Set down, please, without alteration, the lines of the entries below from the first through the one containing "Theory: Ansatz 0.2.0, DFT".

* _Extracted information_
[Start of section]

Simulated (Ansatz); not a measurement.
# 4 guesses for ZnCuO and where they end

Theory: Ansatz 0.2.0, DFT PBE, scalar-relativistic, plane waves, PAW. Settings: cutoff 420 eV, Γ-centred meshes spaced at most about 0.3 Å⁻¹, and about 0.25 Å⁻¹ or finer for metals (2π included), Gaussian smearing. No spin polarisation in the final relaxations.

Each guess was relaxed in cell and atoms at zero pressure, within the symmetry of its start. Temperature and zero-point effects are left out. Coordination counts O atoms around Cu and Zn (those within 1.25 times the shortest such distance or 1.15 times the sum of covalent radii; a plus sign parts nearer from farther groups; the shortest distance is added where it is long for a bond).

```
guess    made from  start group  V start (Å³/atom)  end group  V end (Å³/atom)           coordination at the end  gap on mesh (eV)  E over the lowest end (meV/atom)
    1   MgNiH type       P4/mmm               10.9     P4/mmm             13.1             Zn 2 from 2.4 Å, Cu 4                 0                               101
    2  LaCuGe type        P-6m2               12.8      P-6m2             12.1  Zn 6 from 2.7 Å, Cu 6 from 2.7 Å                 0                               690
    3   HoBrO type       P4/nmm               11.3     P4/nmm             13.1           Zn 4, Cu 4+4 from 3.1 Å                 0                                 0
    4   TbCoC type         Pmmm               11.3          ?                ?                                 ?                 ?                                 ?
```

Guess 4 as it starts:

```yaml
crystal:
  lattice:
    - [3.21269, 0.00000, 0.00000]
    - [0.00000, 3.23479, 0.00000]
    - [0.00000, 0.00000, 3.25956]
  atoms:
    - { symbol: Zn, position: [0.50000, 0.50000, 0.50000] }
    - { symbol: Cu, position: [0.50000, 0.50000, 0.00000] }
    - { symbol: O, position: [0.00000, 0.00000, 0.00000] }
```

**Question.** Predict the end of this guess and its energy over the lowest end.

[End of section]

* _Exercise output_
Simulated (Ansatz); not a measurement.
# 4 guesses for ZnCuO and where they end

Theory: Ansatz 0.2.0, DFT PBE, scalar-relativistic, plane waves, PAW. Settings: cutoff 420 eV, Γ-centred meshes spaced at most about 0.3 Å⁻¹, and about 0.25 Å⁻¹ or finer for metals (2π included), Gaussian smearing. No spin polarisation in the final relaxations.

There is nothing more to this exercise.